%%

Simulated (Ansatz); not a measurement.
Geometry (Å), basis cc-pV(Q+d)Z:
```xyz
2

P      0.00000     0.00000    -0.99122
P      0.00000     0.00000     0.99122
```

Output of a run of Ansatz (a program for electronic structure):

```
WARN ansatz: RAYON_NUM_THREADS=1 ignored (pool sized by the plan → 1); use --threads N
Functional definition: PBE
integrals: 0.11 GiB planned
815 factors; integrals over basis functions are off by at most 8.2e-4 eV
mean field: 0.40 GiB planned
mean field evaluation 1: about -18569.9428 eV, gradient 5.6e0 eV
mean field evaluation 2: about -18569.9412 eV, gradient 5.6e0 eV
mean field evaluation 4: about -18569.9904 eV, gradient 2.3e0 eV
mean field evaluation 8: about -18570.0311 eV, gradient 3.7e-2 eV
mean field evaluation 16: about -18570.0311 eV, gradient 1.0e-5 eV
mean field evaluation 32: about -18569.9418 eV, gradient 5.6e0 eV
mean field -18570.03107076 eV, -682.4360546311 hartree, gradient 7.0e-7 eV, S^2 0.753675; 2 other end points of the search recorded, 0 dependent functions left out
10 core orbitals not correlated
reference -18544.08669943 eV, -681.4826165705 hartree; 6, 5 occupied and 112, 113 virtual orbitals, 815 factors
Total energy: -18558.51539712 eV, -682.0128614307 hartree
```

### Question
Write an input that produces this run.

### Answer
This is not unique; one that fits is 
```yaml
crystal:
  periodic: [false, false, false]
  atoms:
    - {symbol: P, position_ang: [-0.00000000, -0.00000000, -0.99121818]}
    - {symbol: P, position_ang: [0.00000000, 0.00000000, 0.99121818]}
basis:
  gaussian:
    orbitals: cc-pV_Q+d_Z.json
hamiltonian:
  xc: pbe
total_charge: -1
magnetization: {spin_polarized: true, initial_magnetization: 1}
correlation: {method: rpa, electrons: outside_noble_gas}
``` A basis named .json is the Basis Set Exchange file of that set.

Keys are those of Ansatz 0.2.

%%

Task item: Only an exact copy of the listing above, from its first line up to and including the line with "This is not unique; one that fits is", counts as the answer.

Exercise solution:
Simulated (Ansatz); not a measurement.
Geometry (Å), basis cc-pV(Q+d)Z:
```xyz
2

P      0.00000     0.00000    -0.99122
P      0.00000     0.00000     0.99122
```

Output of a run of Ansatz (a program for electronic structure):

```
WARN ansatz: RAYON_NUM_THREADS=1 ignored (pool sized by the plan → 1); use --threads N
Functional definition: PBE
integrals: 0.11 GiB planned
815 factors; integrals over basis functions are off by at most 8.2e-4 eV
mean field: 0.40 GiB planned
mean field evaluation 1: about -18569.9428 eV, gradient 5.6e0 eV
mean field evaluation 2: about -18569.9412 eV, gradient 5.6e0 eV
mean field evaluation 4: about -18569.9904 eV, gradient 2.3e0 eV
mean field evaluation 8: about -18570.0311 eV, gradient 3.7e-2 eV
mean field evaluation 16: about -18570.0311 eV, gradient 1.0e-5 eV
mean field evaluation 32: about -18569.9418 eV, gradient 5.6e0 eV
mean field -18570.03107076 eV, -682.4360546311 hartree, gradient 7.0e-7 eV, S^2 0.753675; 2 other end points of the search recorded, 0 dependent functions left out
10 core orbitals not correlated
reference -18544.08669943 eV, -681.4826165705 hartree; 6, 5 occupied and 112, 113 virtual orbitals, 815 factors
Total energy: -18558.51539712 eV, -682.0128614307 hartree
```

### Question
Write an input that produces this run.

### Answer
This is not unique; one that fits is 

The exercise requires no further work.